> [Entries shown]:
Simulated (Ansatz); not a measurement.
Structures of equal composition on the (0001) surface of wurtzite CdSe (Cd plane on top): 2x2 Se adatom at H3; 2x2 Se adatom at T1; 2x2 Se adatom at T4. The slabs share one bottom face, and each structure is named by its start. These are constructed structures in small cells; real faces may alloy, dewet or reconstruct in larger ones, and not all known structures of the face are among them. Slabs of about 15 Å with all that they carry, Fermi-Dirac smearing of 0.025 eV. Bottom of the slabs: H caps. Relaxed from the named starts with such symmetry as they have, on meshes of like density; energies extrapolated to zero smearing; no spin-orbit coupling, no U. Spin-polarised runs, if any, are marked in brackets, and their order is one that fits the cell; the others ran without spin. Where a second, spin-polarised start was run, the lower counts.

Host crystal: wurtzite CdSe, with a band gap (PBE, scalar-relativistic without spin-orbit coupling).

> [Exercise]: Please retype all of the material above, keeping it exact.

> [Exercise answer]:
Simulated (Ansatz); not a measurement.
Structures of equal composition on the (0001) surface of wurtzite CdSe (Cd plane on top): 2x2 Se adatom at H3; 2x2 Se adatom at T1; 2x2 Se adatom at T4. The slabs share one bottom face, and each structure is named by its start. These are constructed structures in small cells; real faces may alloy, dewet or reconstruct in larger ones, and not all known structures of the face are among them. Slabs of about 15 Å with all that they carry, Fermi-Dirac smearing of 0.025 eV. Bottom of the slabs: H caps. Relaxed from the named starts with such symmetry as they have, on meshes of like density; energies extrapolated to zero smearing; no spin-orbit coupling, no U. Spin-polarised runs, if any, are marked in brackets, and their order is one that fits the cell; the others ran without spin. Where a second, spin-polarised start was run, the lower counts.

Host crystal: wurtzite CdSe, with a band gap (PBE, scalar-relativistic without spin-orbit coupling).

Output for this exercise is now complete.